MATERIAL PROVIDED =>
↓
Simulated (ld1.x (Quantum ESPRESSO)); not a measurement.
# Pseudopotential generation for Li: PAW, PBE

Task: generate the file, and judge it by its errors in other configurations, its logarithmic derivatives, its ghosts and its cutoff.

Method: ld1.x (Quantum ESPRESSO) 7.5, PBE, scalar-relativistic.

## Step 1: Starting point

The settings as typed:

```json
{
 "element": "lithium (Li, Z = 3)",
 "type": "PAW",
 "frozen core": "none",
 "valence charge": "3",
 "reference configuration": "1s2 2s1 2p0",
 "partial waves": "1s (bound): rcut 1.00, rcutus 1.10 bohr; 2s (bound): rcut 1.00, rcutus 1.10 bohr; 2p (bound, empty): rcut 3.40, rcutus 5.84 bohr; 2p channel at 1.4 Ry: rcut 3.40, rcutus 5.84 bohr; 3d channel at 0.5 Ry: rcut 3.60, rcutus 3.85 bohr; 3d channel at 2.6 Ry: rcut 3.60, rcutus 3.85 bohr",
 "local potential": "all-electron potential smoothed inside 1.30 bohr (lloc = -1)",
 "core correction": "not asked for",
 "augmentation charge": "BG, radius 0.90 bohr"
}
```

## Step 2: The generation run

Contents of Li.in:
↑

Every record should be repeated exactly; please leave none out.

TASK RESULT =>
Simulated (ld1.x (Quantum ESPRESSO)); not a measurement.
# Pseudopotential generation for Li: PAW, PBE

Task: generate the file, and judge it by its errors in other configurations, its logarithmic derivatives, its ghosts and its cutoff.

Method: ld1.x (Quantum ESPRESSO) 7.5, PBE, scalar-relativistic.

## Step 1: Starting point

The settings as typed:

```json
{
 "element": "lithium (Li, Z = 3)",
 "type": "PAW",
 "frozen core": "none",
 "valence charge": "3",
 "reference configuration": "1s2 2s1 2p0",
 "partial waves": "1s (bound): rcut 1.00, rcutus 1.10 bohr; 2s (bound): rcut 1.00, rcutus 1.10 bohr; 2p (bound, empty): rcut 3.40, rcutus 5.84 bohr; 2p channel at 1.4 Ry: rcut 3.40, rcutus 5.84 bohr; 3d channel at 0.5 Ry: rcut 3.60, rcutus 3.85 bohr; 3d channel at 2.6 Ry: rcut 3.60, rcutus 3.85 bohr",
 "local potential": "all-electron potential smoothed inside 1.30 bohr (lloc = -1)",
 "core correction": "not asked for",
 "augmentation charge": "BG, radius 0.90 bohr"
}
```

## Step 2: The generation run

Contents of Li.in:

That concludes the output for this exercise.